▼▼▼
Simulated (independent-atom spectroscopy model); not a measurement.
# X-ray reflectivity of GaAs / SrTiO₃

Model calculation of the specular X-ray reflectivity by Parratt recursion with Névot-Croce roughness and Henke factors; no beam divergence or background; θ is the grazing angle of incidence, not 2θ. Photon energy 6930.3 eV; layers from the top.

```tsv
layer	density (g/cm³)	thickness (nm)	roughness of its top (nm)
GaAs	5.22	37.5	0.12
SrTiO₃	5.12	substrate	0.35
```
▲▲▲

- **REQUIREMENT**: In full and without change, transcribe the entries.

- **REPLY**:
Simulated (independent-atom spectroscopy model); not a measurement.
# X-ray reflectivity of GaAs / SrTiO₃

Model calculation of the specular X-ray reflectivity by Parratt recursion with Névot-Croce roughness and Henke factors; no beam divergence or background; θ is the grazing angle of incidence, not 2θ. Photon energy 6930.3 eV; layers from the top.

```tsv
layer	density (g/cm³)	thickness (nm)	roughness of its top (nm)
GaAs	5.22	37.5	0.12
SrTiO₃	5.12	substrate	0.35
```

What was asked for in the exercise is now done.